==== EXCERPTED RECORDS
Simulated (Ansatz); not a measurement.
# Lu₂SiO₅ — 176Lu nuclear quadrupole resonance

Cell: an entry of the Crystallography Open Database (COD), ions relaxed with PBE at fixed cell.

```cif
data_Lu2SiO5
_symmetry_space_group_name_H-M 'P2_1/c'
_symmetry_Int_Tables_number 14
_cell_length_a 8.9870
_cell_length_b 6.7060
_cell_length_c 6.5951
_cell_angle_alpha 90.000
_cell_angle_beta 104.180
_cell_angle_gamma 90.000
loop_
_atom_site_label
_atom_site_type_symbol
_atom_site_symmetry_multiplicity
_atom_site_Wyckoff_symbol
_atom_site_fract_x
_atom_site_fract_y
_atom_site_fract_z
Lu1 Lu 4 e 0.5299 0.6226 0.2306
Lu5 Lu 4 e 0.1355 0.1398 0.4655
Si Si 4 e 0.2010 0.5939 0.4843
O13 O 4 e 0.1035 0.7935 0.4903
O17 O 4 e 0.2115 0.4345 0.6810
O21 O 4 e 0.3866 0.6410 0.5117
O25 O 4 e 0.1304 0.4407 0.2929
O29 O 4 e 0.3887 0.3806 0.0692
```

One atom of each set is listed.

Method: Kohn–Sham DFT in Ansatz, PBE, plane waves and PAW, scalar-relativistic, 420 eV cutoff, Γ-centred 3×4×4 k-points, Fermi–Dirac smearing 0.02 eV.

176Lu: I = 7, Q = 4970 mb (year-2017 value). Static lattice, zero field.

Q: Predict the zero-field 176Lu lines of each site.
========

* [ACTIVITY] Look above for the line containing "Cell: an entry". Output from there through the line containing "176Lu: I = 7, Q", exactly and inclusively.

* [TASK RESULT]
Cell: an entry of the Crystallography Open Database (COD), ions relaxed with PBE at fixed cell.

```cif
data_Lu2SiO5
_symmetry_space_group_name_H-M 'P2_1/c'
_symmetry_Int_Tables_number 14
_cell_length_a 8.9870
_cell_length_b 6.7060
_cell_length_c 6.5951
_cell_angle_alpha 90.000
_cell_angle_beta 104.180
_cell_angle_gamma 90.000
loop_
_atom_site_label
_atom_site_type_symbol
_atom_site_symmetry_multiplicity
_atom_site_Wyckoff_symbol
_atom_site_fract_x
_atom_site_fract_y
_atom_site_fract_z
Lu1 Lu 4 e 0.5299 0.6226 0.2306
Lu5 Lu 4 e 0.1355 0.1398 0.4655
Si Si 4 e 0.2010 0.5939 0.4843
O13 O 4 e 0.1035 0.7935 0.4903
O17 O 4 e 0.2115 0.4345 0.6810
O21 O 4 e 0.3866 0.6410 0.5117
O25 O 4 e 0.1304 0.4407 0.2929
O29 O 4 e 0.3887 0.3806 0.0692
```

One atom of each set is listed.

Method: Kohn–Sham DFT in Ansatz, PBE, plane waves and PAW, scalar-relativistic, 420 eV cutoff, Γ-centred 3×4×4 k-points, Fermi–Dirac smearing 0.02 eV.

176Lu: I = 7, Q = 4970 mb (year-2017 value). Static lattice, zero field.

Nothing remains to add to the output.